(Information provided begins)

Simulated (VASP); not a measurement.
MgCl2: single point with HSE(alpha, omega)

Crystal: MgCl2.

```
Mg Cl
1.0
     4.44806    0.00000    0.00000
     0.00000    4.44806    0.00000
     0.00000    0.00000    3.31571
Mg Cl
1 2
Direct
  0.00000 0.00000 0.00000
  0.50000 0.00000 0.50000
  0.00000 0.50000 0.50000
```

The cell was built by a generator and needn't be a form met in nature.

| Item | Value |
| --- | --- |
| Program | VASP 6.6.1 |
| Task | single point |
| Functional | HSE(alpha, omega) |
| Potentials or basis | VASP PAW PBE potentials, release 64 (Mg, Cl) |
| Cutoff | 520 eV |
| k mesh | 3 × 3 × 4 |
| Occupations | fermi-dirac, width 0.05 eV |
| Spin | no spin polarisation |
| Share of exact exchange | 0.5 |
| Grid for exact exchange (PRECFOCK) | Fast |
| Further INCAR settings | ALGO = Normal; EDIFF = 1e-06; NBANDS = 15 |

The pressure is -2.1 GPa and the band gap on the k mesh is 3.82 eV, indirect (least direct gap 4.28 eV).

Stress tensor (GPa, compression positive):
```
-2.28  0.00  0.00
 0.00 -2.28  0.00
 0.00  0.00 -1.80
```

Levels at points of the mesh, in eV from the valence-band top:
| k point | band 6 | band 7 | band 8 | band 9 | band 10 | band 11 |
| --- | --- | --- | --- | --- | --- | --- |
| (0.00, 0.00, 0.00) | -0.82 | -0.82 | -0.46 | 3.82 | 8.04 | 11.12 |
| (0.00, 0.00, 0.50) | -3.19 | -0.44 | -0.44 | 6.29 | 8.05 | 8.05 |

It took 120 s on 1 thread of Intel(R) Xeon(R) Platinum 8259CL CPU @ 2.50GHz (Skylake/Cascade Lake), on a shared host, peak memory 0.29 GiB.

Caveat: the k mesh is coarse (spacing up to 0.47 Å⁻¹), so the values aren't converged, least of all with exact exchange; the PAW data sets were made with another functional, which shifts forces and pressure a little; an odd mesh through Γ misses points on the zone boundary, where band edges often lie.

(Information provided ends)

### Action item
Word for word, restate the data above from its first line down to and including the line with "10 | band 11 |".

### Task response
Simulated (VASP); not a measurement.
MgCl2: single point with HSE(alpha, omega)

Crystal: MgCl2.

```
Mg Cl
1.0
     4.44806    0.00000    0.00000
     0.00000    4.44806    0.00000
     0.00000    0.00000    3.31571
Mg Cl
1 2
Direct
  0.00000 0.00000 0.00000
  0.50000 0.00000 0.50000
  0.00000 0.50000 0.50000
```

The cell was built by a generator and needn't be a form met in nature.

| Item | Value |
| --- | --- |
| Program | VASP 6.6.1 |
| Task | single point |
| Functional | HSE(alpha, omega) |
| Potentials or basis | VASP PAW PBE potentials, release 64 (Mg, Cl) |
| Cutoff | 520 eV |
| k mesh | 3 × 3 × 4 |
| Occupations | fermi-dirac, width 0.05 eV |
| Spin | no spin polarisation |
| Share of exact exchange | 0.5 |
| Grid for exact exchange (PRECFOCK) | Fast |
| Further INCAR settings | ALGO = Normal; EDIFF = 1e-06; NBANDS = 15 |

The pressure is -2.1 GPa and the band gap on the k mesh is 3.82 eV, indirect (least direct gap 4.28 eV).

Stress tensor (GPa, compression positive):
```
-2.28  0.00  0.00
 0.00 -2.28  0.00
 0.00  0.00 -1.80
```

Levels at points of the mesh, in eV from the valence-band top:
| k point | band 6 | band 7 | band 8 | band 9 | band 10 | band 11 |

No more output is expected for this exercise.